_Work request:_
For this exercise, repeat the listing below from its first line through the line containing "does it print?", exactly as written.

_Listed records:_
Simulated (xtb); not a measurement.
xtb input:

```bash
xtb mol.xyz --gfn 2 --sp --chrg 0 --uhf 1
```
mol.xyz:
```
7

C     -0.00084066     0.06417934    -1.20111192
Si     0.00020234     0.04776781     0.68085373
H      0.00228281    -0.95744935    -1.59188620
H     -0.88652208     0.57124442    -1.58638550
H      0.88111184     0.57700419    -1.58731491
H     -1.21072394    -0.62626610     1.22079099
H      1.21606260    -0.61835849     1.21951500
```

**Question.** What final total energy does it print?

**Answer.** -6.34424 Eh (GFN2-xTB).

_Your response:_
Simulated (xtb); not a measurement.
xtb input:

```bash
xtb mol.xyz --gfn 2 --sp --chrg 0 --uhf 1
```
mol.xyz:
```
7

C     -0.00084066     0.06417934    -1.20111192
Si     0.00020234     0.04776781     0.68085373
H      0.00228281    -0.95744935    -1.59188620
H     -0.88652208     0.57124442    -1.58638550
H      0.88111184     0.57700419    -1.58731491
H     -1.21072394    -0.62626610     1.22079099
H      1.21606260    -0.61835849     1.21951500
```

**Question.** What final total energy does it print?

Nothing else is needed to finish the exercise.